**Task item**
Only the lines from the start of the data through the one containing "The runs use" belong in your answer; return them exactly.

'''

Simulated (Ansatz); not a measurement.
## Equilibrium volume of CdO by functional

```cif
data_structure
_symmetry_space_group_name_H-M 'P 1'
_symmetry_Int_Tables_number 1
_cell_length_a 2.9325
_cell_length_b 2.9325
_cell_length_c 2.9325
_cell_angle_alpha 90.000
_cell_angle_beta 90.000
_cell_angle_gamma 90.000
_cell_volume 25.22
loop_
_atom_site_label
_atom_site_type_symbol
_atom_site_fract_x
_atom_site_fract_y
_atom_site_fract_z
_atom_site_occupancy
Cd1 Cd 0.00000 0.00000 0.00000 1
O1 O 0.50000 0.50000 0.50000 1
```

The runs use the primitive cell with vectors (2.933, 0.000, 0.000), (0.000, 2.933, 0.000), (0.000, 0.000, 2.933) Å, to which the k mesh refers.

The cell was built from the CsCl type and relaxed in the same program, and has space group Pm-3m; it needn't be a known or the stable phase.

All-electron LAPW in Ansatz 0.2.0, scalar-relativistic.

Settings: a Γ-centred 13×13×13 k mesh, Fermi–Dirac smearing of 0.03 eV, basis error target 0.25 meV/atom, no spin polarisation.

'''

**Your response**
Simulated (Ansatz); not a measurement.
## Equilibrium volume of CdO by functional

```cif
data_structure
_symmetry_space_group_name_H-M 'P 1'
_symmetry_Int_Tables_number 1
_cell_length_a 2.9325
_cell_length_b 2.9325
_cell_length_c 2.9325
_cell_angle_alpha 90.000
_cell_angle_beta 90.000
_cell_angle_gamma 90.000
_cell_volume 25.22
loop_
_atom_site_label
_atom_site_type_symbol
_atom_site_fract_x
_atom_site_fract_y
_atom_site_fract_z
_atom_site_occupancy
Cd1 Cd 0.00000 0.00000 0.00000 1
O1 O 0.50000 0.50000 0.50000 1
```

The runs use the primitive cell with vectors (2.933, 0.000, 0.000), (0.000, 2.933, 0.000), (0.000, 0.000, 2.933) Å, to which the k mesh refers.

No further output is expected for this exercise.